Copy the lines below exactly. Start at the first and finish with the line containing "of zero load?".

_Dataset extract_
****
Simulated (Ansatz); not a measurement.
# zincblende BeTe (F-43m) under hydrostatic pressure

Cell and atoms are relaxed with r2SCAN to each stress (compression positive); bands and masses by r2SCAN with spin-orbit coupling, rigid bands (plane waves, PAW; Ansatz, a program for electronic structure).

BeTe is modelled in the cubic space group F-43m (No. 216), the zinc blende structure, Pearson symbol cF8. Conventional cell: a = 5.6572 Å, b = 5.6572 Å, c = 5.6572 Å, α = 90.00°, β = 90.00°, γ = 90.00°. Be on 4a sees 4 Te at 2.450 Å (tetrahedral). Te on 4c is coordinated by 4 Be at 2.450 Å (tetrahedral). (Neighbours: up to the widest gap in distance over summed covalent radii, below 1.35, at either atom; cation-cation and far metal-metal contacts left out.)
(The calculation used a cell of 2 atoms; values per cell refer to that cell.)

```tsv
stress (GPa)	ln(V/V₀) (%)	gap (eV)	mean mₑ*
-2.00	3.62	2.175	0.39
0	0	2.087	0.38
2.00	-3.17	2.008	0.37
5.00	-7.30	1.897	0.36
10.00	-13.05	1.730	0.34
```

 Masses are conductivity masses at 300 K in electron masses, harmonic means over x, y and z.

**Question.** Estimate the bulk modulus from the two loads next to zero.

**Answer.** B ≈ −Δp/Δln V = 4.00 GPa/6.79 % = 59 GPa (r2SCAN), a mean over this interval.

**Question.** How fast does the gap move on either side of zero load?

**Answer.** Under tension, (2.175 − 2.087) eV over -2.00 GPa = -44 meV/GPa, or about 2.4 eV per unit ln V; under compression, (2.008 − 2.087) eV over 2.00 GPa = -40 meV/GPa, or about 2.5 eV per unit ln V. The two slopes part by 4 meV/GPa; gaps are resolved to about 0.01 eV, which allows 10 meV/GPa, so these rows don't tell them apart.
****

_Exercise solution_
Simulated (Ansatz); not a measurement.
# zincblende BeTe (F-43m) under hydrostatic pressure

Cell and atoms are relaxed with r2SCAN to each stress (compression positive); bands and masses by r2SCAN with spin-orbit coupling, rigid bands (plane waves, PAW; Ansatz, a program for electronic structure).

BeTe is modelled in the cubic space group F-43m (No. 216), the zinc blende structure, Pearson symbol cF8. Conventional cell: a = 5.6572 Å, b = 5.6572 Å, c = 5.6572 Å, α = 90.00°, β = 90.00°, γ = 90.00°. Be on 4a sees 4 Te at 2.450 Å (tetrahedral). Te on 4c is coordinated by 4 Be at 2.450 Å (tetrahedral). (Neighbours: up to the widest gap in distance over summed covalent radii, below 1.35, at either atom; cation-cation and far metal-metal contacts left out.)
(The calculation used a cell of 2 atoms; values per cell refer to that cell.)

```tsv
stress (GPa)	ln(V/V₀) (%)	gap (eV)	mean mₑ*
-2.00	3.62	2.175	0.39
0	0	2.087	0.38
2.00	-3.17	2.008	0.37
5.00	-7.30	1.897	0.36
10.00	-13.05	1.730	0.34
```

 Masses are conductivity masses at 300 K in electron masses, harmonic means over x, y and z.

**Question.** Estimate the bulk modulus from the two loads next to zero.

**Answer.** B ≈ −Δp/Δln V = 4.00 GPa/6.79 % = 59 GPa (r2SCAN), a mean over this interval.

**Question.** How fast does the gap move on either side of zero load?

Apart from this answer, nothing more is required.